§ Work item:
Every entry in the listing below has to be transcribed exactly.

═════ Study material

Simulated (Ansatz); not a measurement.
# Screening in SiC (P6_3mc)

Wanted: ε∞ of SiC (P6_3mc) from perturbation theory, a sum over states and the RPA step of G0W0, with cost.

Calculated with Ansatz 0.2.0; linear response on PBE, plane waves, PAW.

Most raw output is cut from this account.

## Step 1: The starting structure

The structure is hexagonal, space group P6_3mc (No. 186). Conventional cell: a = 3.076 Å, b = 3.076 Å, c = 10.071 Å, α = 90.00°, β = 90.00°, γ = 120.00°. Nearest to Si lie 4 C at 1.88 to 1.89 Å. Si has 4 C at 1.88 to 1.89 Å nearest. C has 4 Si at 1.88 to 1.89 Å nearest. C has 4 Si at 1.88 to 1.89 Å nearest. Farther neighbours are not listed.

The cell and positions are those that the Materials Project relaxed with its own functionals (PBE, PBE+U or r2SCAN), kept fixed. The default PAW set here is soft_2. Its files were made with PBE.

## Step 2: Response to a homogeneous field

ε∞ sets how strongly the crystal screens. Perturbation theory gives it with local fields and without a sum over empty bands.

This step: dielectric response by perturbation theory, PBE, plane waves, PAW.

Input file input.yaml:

══════════

§ Expected answer:
Simulated (Ansatz); not a measurement.
# Screening in SiC (P6_3mc)

Wanted: ε∞ of SiC (P6_3mc) from perturbation theory, a sum over states and the RPA step of G0W0, with cost.

Calculated with Ansatz 0.2.0; linear response on PBE, plane waves, PAW.

Most raw output is cut from this account.

## Step 1: The starting structure

The structure is hexagonal, space group P6_3mc (No. 186). Conventional cell: a = 3.076 Å, b = 3.076 Å, c = 10.071 Å, α = 90.00°, β = 90.00°, γ = 120.00°. Nearest to Si lie 4 C at 1.88 to 1.89 Å. Si has 4 C at 1.88 to 1.89 Å nearest. C has 4 Si at 1.88 to 1.89 Å nearest. C has 4 Si at 1.88 to 1.89 Å nearest. Farther neighbours are not listed.

The cell and positions are those that the Materials Project relaxed with its own functionals (PBE, PBE+U or r2SCAN), kept fixed. The default PAW set here is soft_2. Its files were made with PBE.

## Step 2: Response to a homogeneous field

ε∞ sets how strongly the crystal screens. Perturbation theory gives it with local fields and without a sum over empty bands.

This step: dielectric response by perturbation theory, PBE, plane waves, PAW.

Input file input.yaml:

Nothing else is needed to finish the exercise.